::::::::

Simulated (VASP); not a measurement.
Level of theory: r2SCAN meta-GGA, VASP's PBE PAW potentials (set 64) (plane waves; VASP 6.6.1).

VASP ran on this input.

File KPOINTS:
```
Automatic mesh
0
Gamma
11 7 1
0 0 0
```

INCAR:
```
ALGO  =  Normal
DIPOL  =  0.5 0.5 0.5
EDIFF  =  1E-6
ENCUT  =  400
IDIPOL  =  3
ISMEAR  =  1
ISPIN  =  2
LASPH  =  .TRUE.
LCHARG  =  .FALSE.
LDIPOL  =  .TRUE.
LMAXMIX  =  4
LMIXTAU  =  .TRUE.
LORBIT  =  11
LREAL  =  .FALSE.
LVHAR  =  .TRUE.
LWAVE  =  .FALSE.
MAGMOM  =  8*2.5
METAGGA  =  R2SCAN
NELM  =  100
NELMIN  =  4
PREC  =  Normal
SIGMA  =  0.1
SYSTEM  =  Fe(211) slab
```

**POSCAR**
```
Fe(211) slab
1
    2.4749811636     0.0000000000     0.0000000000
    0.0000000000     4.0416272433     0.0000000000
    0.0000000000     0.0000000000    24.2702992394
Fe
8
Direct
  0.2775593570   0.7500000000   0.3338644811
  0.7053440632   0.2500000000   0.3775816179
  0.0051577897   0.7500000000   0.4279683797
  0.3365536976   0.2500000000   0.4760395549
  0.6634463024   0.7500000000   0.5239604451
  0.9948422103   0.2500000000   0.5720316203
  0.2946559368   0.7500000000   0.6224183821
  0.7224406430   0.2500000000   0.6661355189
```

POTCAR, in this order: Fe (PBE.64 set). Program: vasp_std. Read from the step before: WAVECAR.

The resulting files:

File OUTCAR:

::::::::

Requirement:
Nothing past the line containing "POTCAR, in this" should be restated; transcribe the material exactly from its first line through that line.

Reply:
Simulated (VASP); not a measurement.
Level of theory: r2SCAN meta-GGA, VASP's PBE PAW potentials (set 64) (plane waves; VASP 6.6.1).

VASP ran on this input.

File KPOINTS:
```
Automatic mesh
0
Gamma
11 7 1
0 0 0
```

INCAR:
```
ALGO  =  Normal
DIPOL  =  0.5 0.5 0.5
EDIFF  =  1E-6
ENCUT  =  400
IDIPOL  =  3
ISMEAR  =  1
ISPIN  =  2
LASPH  =  .TRUE.
LCHARG  =  .FALSE.
LDIPOL  =  .TRUE.
LMAXMIX  =  4
LMIXTAU  =  .TRUE.
LORBIT  =  11
LREAL  =  .FALSE.
LVHAR  =  .TRUE.
LWAVE  =  .FALSE.
MAGMOM  =  8*2.5
METAGGA  =  R2SCAN
NELM  =  100
NELMIN  =  4
PREC  =  Normal
SIGMA  =  0.1
SYSTEM  =  Fe(211) slab
```

**POSCAR**
```
Fe(211) slab
1
    2.4749811636     0.0000000000     0.0000000000
    0.0000000000     4.0416272433     0.0000000000
    0.0000000000     0.0000000000    24.2702992394
Fe
8
Direct
  0.2775593570   0.7500000000   0.3338644811
  0.7053440632   0.2500000000   0.3775816179
  0.0051577897   0.7500000000   0.4279683797
  0.3365536976   0.2500000000   0.4760395549
  0.6634463024   0.7500000000   0.5239604451
  0.9948422103   0.2500000000   0.5720316203
  0.2946559368   0.7500000000   0.6224183821
  0.7224406430   0.2500000000   0.6661355189
```

POTCAR, in this order: Fe (PBE.64 set). Program: vasp_std. Read from the step before: WAVECAR.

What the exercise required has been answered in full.